→ Requirement: All of the entries below are to be copied without any alteration.

----------
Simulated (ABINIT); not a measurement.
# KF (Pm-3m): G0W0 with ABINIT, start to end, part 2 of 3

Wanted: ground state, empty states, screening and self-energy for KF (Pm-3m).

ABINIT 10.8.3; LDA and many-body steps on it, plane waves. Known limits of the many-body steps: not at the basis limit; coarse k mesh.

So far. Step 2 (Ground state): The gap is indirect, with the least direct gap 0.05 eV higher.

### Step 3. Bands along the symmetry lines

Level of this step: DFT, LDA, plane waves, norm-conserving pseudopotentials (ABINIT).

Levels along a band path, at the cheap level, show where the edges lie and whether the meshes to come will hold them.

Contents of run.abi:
----------

→ Answer section:
Simulated (ABINIT); not a measurement.
# KF (Pm-3m): G0W0 with ABINIT, start to end, part 2 of 3

Wanted: ground state, empty states, screening and self-energy for KF (Pm-3m).

ABINIT 10.8.3; LDA and many-body steps on it, plane waves. Known limits of the many-body steps: not at the basis limit; coarse k mesh.

So far. Step 2 (Ground state): The gap is indirect, with the least direct gap 0.05 eV higher.

### Step 3. Bands along the symmetry lines

Level of this step: DFT, LDA, plane waves, norm-conserving pseudopotentials (ABINIT).

Levels along a band path, at the cheap level, show where the edges lie and whether the meshes to come will hold them.

Contents of run.abi:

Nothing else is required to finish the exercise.